Can you quote, word for word, every line from the first line of the records below through the line containing "# PdPt: spin Hall effect against filling", and nothing else?

#### Data section
┄┄┄┄┄┄┄┄┄┄┄┄┄┄┄┄┄┄┄┄
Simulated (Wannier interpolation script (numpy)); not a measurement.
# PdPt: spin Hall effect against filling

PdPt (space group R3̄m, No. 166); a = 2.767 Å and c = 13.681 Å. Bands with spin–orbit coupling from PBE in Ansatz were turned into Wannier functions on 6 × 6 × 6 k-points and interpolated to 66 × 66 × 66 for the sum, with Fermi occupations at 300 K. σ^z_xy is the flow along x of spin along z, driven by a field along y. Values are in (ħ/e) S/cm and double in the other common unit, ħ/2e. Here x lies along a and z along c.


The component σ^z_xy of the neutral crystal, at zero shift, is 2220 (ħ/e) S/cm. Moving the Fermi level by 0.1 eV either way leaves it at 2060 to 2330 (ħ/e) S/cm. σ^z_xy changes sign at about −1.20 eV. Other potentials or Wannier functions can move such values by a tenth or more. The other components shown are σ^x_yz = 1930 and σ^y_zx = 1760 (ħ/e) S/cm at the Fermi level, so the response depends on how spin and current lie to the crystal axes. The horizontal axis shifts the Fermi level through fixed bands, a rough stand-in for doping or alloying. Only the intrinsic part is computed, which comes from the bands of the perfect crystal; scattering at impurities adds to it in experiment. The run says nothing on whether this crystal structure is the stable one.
┄┄┄┄┄┄┄┄┄┄┄┄┄┄┄┄┄┄┄┄

#### Response area
Simulated (Wannier interpolation script (numpy)); not a measurement.
# PdPt: spin Hall effect against filling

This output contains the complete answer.